[EXERCISE]: Nothing outside the stretch is wanted. Repeat exactly the lines of the listing below from the one that contains "λ (nm), ε (L" through the one that contains "L mol⁻¹ cm⁻¹?", both ends included.

[EXTRACTED RECORDS]:
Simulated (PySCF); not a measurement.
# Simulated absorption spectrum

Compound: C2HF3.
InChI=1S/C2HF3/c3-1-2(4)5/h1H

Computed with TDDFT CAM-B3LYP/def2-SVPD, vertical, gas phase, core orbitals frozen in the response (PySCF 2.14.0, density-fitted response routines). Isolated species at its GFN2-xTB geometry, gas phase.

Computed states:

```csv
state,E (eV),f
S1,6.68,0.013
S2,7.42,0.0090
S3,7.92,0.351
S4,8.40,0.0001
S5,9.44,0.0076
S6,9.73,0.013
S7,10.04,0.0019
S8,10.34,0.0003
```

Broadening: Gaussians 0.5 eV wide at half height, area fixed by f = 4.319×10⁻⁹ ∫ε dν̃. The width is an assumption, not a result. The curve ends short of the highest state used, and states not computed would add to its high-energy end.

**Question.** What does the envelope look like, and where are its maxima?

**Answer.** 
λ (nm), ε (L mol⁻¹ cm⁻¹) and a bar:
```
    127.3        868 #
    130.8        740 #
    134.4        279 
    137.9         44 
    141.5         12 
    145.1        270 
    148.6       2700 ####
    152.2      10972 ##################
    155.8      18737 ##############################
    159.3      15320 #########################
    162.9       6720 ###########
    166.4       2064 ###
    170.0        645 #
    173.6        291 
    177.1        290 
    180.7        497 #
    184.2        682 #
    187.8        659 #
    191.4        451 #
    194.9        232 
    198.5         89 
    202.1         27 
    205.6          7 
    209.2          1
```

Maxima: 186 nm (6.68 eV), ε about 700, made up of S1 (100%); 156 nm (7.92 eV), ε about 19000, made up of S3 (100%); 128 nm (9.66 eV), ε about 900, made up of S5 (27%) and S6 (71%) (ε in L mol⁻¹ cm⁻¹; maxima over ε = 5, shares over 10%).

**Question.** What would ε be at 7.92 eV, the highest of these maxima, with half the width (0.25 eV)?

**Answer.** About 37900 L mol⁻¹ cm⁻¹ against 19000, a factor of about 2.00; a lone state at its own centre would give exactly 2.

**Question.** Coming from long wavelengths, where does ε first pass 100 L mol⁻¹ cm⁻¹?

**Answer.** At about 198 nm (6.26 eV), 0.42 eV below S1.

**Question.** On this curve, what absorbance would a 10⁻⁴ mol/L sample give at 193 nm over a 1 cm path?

[TASK RESULT]:
λ (nm), ε (L mol⁻¹ cm⁻¹) and a bar:
```
    127.3        868 #
    130.8        740 #
    134.4        279 
    137.9         44 
    141.5         12 
    145.1        270 
    148.6       2700 ####
    152.2      10972 ##################
    155.8      18737 ##############################
    159.3      15320 #########################
    162.9       6720 ###########
    166.4       2064 ###
    170.0        645 #
    173.6        291 
    177.1        290 
    180.7        497 #
    184.2        682 #
    187.8        659 #
    191.4        451 #
    194.9        232 
    198.5         89 
    202.1         27 
    205.6          7 
    209.2          1
```

Maxima: 186 nm (6.68 eV), ε about 700, made up of S1 (100%); 156 nm (7.92 eV), ε about 19000, made up of S3 (100%); 128 nm (9.66 eV), ε about 900, made up of S5 (27%) and S6 (71%) (ε in L mol⁻¹ cm⁻¹; maxima over ε = 5, shares over 10%).

**Question.** What would ε be at 7.92 eV, the highest of these maxima, with half the width (0.25 eV)?

**Answer.** About 37900 L mol⁻¹ cm⁻¹ against 19000, a factor of about 2.00; a lone state at its own centre would give exactly 2.

**Question.** Coming from long wavelengths, where does ε first pass 100 L mol⁻¹ cm⁻¹?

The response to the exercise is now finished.